RECORDS PROVIDED
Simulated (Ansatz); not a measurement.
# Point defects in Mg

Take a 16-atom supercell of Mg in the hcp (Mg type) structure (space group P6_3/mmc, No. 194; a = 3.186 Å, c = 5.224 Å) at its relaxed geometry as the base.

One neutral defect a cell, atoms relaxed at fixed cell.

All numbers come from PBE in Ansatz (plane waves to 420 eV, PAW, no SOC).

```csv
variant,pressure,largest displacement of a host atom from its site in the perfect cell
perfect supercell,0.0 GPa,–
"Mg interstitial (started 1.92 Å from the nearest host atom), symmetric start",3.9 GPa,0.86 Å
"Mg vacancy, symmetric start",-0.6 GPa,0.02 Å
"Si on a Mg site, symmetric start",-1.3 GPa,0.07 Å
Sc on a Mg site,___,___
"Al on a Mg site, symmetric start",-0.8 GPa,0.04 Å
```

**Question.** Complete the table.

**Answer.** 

ASSIGNMENT
In the listing above, find the line with "All numbers come" and the line with "Complete the table.", then print exactly those lines and every line between them.

ANSWER SPACE
All numbers come from PBE in Ansatz (plane waves to 420 eV, PAW, no SOC).

```csv
variant,pressure,largest displacement of a host atom from its site in the perfect cell
perfect supercell,0.0 GPa,–
"Mg interstitial (started 1.92 Å from the nearest host atom), symmetric start",3.9 GPa,0.86 Å
"Mg vacancy, symmetric start",-0.6 GPa,0.02 Å
"Si on a Mg site, symmetric start",-1.3 GPa,0.07 Å
Sc on a Mg site,___,___
"Al on a Mg site, symmetric start",-0.8 GPa,0.04 Å
```

**Question.** Complete the table.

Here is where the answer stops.